------------------------------------------------------------

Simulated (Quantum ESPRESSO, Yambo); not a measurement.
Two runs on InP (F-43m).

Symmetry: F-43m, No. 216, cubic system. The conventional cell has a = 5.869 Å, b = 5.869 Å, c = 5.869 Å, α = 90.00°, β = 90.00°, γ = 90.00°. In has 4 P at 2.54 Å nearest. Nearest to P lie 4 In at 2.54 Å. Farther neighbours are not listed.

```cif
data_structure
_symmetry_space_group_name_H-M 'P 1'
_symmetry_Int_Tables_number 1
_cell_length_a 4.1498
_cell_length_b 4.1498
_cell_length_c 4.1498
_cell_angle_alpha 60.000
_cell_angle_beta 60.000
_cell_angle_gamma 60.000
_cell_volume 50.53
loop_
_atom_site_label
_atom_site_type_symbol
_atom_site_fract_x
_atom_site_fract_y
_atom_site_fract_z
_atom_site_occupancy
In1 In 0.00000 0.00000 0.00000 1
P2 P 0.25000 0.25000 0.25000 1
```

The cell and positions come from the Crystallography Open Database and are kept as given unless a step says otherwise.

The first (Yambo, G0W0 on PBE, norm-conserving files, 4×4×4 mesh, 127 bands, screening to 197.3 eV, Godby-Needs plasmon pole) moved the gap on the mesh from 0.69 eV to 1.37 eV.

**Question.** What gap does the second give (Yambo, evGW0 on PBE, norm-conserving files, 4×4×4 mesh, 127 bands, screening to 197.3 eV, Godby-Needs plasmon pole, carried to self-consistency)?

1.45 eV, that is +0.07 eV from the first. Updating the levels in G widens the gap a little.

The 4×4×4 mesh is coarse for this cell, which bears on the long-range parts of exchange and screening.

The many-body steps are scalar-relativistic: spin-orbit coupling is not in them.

------------------------------------------------------------

(REQUIREMENT)
Begin at the first line of the entries above and copy every line exactly, ending with the line that contains "The first (Yambo, G0W0".

(RESPONSE BOX)
Simulated (Quantum ESPRESSO, Yambo); not a measurement.
Two runs on InP (F-43m).

Symmetry: F-43m, No. 216, cubic system. The conventional cell has a = 5.869 Å, b = 5.869 Å, c = 5.869 Å, α = 90.00°, β = 90.00°, γ = 90.00°. In has 4 P at 2.54 Å nearest. Nearest to P lie 4 In at 2.54 Å. Farther neighbours are not listed.

```cif
data_structure
_symmetry_space_group_name_H-M 'P 1'
_symmetry_Int_Tables_number 1
_cell_length_a 4.1498
_cell_length_b 4.1498
_cell_length_c 4.1498
_cell_angle_alpha 60.000
_cell_angle_beta 60.000
_cell_angle_gamma 60.000
_cell_volume 50.53
loop_
_atom_site_label
_atom_site_type_symbol
_atom_site_fract_x
_atom_site_fract_y
_atom_site_fract_z
_atom_site_occupancy
In1 In 0.00000 0.00000 0.00000 1
P2 P 0.25000 0.25000 0.25000 1
```

The cell and positions come from the Crystallography Open Database and are kept as given unless a step says otherwise.

The first (Yambo, G0W0 on PBE, norm-conserving files, 4×4×4 mesh, 127 bands, screening to 197.3 eV, Godby-Needs plasmon pole) moved the gap on the mesh from 0.69 eV to 1.37 eV.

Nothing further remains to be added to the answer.